REQUIREMENT – Reproduce only what lies between the first line of the material below and the line containing "Energies over the", with both of those lines included and every line kept exact.

DATA –
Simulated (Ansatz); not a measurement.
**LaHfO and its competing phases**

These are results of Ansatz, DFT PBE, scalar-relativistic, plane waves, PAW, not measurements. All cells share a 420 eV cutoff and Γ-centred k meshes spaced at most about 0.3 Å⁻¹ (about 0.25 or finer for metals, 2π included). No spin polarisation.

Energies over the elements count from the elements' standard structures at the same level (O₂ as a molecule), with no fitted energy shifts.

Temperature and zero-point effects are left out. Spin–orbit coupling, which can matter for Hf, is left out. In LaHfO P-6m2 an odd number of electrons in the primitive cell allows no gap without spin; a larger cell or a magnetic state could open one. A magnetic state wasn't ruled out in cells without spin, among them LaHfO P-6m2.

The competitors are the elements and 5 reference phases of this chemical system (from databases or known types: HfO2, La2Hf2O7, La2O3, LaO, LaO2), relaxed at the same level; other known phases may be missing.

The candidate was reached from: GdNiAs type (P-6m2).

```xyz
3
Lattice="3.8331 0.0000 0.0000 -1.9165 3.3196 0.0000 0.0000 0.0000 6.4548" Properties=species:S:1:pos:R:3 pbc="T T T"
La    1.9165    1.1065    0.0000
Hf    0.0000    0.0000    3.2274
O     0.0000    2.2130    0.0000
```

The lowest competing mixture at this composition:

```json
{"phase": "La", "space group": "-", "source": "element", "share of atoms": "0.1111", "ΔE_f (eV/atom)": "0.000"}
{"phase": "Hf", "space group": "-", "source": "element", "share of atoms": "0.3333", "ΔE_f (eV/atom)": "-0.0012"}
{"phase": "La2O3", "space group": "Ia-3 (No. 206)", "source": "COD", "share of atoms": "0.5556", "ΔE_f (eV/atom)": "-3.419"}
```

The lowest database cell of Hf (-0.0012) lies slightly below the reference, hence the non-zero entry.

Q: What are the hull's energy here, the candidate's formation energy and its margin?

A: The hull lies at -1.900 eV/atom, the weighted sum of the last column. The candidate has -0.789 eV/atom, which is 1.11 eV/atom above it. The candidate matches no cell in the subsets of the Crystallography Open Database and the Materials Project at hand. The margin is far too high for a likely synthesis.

ANSWER AREA –
Simulated (Ansatz); not a measurement.
**LaHfO and its competing phases**

These are results of Ansatz, DFT PBE, scalar-relativistic, plane waves, PAW, not measurements. All cells share a 420 eV cutoff and Γ-centred k meshes spaced at most about 0.3 Å⁻¹ (about 0.25 or finer for metals, 2π included). No spin polarisation.

Energies over the elements count from the elements' standard structures at the same level (O₂ as a molecule), with no fitted energy shifts.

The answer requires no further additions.